▶ **Assigned task**
Restate word for word the lines that begin the listing and end with the line holding "0.93 | 4.42 |".

▶ **Records supplied**
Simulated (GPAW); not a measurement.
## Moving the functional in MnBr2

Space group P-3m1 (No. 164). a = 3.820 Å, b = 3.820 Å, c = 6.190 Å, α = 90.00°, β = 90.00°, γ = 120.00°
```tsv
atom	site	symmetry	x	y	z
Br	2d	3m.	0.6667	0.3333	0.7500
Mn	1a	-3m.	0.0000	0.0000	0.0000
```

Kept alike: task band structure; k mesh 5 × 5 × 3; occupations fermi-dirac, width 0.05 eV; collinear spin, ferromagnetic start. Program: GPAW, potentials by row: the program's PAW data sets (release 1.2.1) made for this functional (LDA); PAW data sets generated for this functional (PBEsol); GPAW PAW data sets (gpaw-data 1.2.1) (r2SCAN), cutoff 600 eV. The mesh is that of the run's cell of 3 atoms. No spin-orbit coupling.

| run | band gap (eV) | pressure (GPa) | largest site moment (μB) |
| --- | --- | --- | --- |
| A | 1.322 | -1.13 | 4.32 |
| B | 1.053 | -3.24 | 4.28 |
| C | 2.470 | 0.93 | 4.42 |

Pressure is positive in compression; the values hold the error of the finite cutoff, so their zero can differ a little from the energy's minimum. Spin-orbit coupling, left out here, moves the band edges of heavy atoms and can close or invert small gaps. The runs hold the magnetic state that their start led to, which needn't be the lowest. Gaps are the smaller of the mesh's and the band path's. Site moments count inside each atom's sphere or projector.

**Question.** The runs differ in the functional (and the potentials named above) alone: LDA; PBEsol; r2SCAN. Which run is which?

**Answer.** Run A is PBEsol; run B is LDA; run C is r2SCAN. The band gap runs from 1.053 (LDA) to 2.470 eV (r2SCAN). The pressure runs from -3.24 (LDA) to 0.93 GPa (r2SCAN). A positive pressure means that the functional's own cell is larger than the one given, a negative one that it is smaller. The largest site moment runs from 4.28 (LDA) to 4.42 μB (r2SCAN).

▶ **Task solution**
Simulated (GPAW); not a measurement.
## Moving the functional in MnBr2

Space group P-3m1 (No. 164). a = 3.820 Å, b = 3.820 Å, c = 6.190 Å, α = 90.00°, β = 90.00°, γ = 120.00°
```tsv
atom	site	symmetry	x	y	z
Br	2d	3m.	0.6667	0.3333	0.7500
Mn	1a	-3m.	0.0000	0.0000	0.0000
```

Kept alike: task band structure; k mesh 5 × 5 × 3; occupations fermi-dirac, width 0.05 eV; collinear spin, ferromagnetic start. Program: GPAW, potentials by row: the program's PAW data sets (release 1.2.1) made for this functional (LDA); PAW data sets generated for this functional (PBEsol); GPAW PAW data sets (gpaw-data 1.2.1) (r2SCAN), cutoff 600 eV. The mesh is that of the run's cell of 3 atoms. No spin-orbit coupling.

| run | band gap (eV) | pressure (GPa) | largest site moment (μB) |
| --- | --- | --- | --- |
| A | 1.322 | -1.13 | 4.32 |
| B | 1.053 | -3.24 | 4.28 |
| C | 2.470 | 0.93 | 4.42 |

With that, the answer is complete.